**Record excerpts**
::::::

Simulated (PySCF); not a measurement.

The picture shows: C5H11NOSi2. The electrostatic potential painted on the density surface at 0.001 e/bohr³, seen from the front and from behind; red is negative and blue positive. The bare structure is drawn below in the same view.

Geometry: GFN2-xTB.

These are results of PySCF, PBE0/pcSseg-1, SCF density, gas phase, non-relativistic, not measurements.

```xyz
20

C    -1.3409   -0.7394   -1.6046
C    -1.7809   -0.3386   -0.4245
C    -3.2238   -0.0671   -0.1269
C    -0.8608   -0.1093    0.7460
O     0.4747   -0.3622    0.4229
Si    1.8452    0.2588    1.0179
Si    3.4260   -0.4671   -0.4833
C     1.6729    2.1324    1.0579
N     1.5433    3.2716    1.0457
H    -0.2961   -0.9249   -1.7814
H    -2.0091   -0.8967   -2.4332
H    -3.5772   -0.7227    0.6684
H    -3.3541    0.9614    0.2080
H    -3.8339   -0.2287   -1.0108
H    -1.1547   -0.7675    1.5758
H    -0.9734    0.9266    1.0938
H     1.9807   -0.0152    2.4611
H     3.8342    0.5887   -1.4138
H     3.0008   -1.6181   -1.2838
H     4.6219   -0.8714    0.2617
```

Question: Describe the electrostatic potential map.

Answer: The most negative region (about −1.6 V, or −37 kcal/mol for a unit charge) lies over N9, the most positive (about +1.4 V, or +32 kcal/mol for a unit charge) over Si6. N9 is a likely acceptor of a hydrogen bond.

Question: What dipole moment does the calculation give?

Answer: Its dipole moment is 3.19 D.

::::::

Where the listing above has a line with "These are results", start there, and output every line exactly through the line with "Question: What dipole", which is also included.

**Written response**
These are results of PySCF, PBE0/pcSseg-1, SCF density, gas phase, non-relativistic, not measurements.

```xyz
20

C    -1.3409   -0.7394   -1.6046
C    -1.7809   -0.3386   -0.4245
C    -3.2238   -0.0671   -0.1269
C    -0.8608   -0.1093    0.7460
O     0.4747   -0.3622    0.4229
Si    1.8452    0.2588    1.0179
Si    3.4260   -0.4671   -0.4833
C     1.6729    2.1324    1.0579
N     1.5433    3.2716    1.0457
H    -0.2961   -0.9249   -1.7814
H    -2.0091   -0.8967   -2.4332
H    -3.5772   -0.7227    0.6684
H    -3.3541    0.9614    0.2080
H    -3.8339   -0.2287   -1.0108
H    -1.1547   -0.7675    1.5758
H    -0.9734    0.9266    1.0938
H     1.9807   -0.0152    2.4611
H     3.8342    0.5887   -1.4138
H     3.0008   -1.6181   -1.2838
H     4.6219   -0.8714    0.2617
```

Question: Describe the electrostatic potential map.

Answer: The most negative region (about −1.6 V, or −37 kcal/mol for a unit charge) lies over N9, the most positive (about +1.4 V, or +32 kcal/mol for a unit charge) over Si6. N9 is a likely acceptor of a hydrogen bond.

Question: What dipole moment does the calculation give?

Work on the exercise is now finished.